◆ **Data listing**:
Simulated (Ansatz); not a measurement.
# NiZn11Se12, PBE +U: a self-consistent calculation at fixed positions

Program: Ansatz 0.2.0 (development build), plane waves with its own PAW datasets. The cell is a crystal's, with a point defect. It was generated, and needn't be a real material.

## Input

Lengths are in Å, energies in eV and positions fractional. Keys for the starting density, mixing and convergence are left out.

◆ **Assigned task**: Restate each line above word for word.

◆ **Written response**:
Simulated (Ansatz); not a measurement.
# NiZn11Se12, PBE +U: a self-consistent calculation at fixed positions

Program: Ansatz 0.2.0 (development build), plane waves with its own PAW datasets. The cell is a crystal's, with a point defect. It was generated, and needn't be a real material.

## Input

Lengths are in Å, energies in eV and positions fractional. Keys for the starting density, mixing and convergence are left out.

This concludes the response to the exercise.